Work order: Every line that appears in the listing is to be set down verbatim.

::: Supplied material

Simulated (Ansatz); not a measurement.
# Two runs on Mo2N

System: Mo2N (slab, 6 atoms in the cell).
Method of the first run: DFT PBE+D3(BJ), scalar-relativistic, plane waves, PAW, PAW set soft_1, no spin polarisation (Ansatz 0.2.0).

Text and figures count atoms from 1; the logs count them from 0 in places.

::::::

Task solution:
Simulated (Ansatz); not a measurement.
# Two runs on Mo2N

System: Mo2N (slab, 6 atoms in the cell).
Method of the first run: DFT PBE+D3(BJ), scalar-relativistic, plane waves, PAW, PAW set soft_1, no spin polarisation (Ansatz 0.2.0).

Text and figures count atoms from 1; the logs count them from 0 in places.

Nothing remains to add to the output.